● WORK INSTRUCTION:
The response should be the lines of the data, starting at the first and ending at the one that contains "Aim: how the", copied without change.

● GIVEN DATA:
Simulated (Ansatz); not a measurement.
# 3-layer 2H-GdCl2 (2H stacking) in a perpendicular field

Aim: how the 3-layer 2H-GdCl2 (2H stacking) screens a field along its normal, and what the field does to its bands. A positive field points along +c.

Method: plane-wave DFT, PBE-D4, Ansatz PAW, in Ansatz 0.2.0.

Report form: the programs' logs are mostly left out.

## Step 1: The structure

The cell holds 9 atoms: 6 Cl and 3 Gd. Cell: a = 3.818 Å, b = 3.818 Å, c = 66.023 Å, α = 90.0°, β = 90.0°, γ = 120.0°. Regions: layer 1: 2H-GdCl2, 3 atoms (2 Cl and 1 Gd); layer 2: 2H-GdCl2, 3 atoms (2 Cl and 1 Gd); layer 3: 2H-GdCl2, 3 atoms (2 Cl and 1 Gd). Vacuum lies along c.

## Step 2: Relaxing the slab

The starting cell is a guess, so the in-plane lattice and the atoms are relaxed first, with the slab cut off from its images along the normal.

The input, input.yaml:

● EXERCISE RESPONSE:
Simulated (Ansatz); not a measurement.
# 3-layer 2H-GdCl2 (2H stacking) in a perpendicular field

Aim: how the 3-layer 2H-GdCl2 (2H stacking) screens a field along its normal, and what the field does to its bands. A positive field points along +c.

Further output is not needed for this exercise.